BRIEF: Please reproduce exactly the lines that begin the listing below, up to and including the line where "### Step 4. Another rough relaxation" occurs.

LISTED RECORDS:
----------------------------------------
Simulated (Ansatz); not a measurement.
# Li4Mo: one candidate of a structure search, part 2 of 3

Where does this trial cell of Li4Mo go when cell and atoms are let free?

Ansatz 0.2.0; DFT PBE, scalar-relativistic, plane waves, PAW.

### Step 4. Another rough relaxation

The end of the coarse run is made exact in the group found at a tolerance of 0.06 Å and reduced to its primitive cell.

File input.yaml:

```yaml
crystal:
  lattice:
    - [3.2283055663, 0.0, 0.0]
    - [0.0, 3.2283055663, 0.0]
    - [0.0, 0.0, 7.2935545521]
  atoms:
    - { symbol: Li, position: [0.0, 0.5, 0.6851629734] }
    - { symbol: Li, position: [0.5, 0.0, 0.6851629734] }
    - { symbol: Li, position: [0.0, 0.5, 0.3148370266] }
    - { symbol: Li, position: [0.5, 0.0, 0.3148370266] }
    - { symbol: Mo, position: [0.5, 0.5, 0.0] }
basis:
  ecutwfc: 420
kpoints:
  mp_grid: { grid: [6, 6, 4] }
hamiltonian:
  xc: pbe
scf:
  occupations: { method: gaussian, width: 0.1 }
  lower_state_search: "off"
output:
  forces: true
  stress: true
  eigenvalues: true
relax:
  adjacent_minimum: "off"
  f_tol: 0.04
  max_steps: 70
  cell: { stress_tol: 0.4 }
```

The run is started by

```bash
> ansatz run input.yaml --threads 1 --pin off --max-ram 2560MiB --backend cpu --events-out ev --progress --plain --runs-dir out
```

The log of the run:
----------------------------------------

EXERCISE OUTPUT:
Simulated (Ansatz); not a measurement.
# Li4Mo: one candidate of a structure search, part 2 of 3

Where does this trial cell of Li4Mo go when cell and atoms are let free?

Ansatz 0.2.0; DFT PBE, scalar-relativistic, plane waves, PAW.

### Step 4. Another rough relaxation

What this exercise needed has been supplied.